▶ **Work item**:
Return the data below in full, matching every line exactly.

▶ **Material supplied**:
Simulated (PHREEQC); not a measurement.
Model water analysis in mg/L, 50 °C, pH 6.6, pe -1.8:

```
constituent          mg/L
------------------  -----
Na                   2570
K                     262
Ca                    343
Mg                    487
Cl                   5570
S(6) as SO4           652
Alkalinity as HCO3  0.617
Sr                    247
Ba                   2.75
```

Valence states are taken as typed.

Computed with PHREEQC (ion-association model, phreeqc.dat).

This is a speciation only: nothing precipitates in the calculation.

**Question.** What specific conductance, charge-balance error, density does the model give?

▶ **Written response**:
Simulated (PHREEQC); not a measurement.
Model water analysis in mg/L, 50 °C, pH 6.6, pe -1.8:

```
constituent          mg/L
------------------  -----
Na                   2570
K                     262
Ca                    343
Mg                    487
Cl                   5570
S(6) as SO4           652
Alkalinity as HCO3  0.617
Sr                    247
Ba                   2.75
```

Valence states are taken as typed.

Computed with PHREEQC (ion-association model, phreeqc.dat).

This is a speciation only: nothing precipitates in the calculation.

**Question.** What specific conductance, charge-balance error, density does the model give?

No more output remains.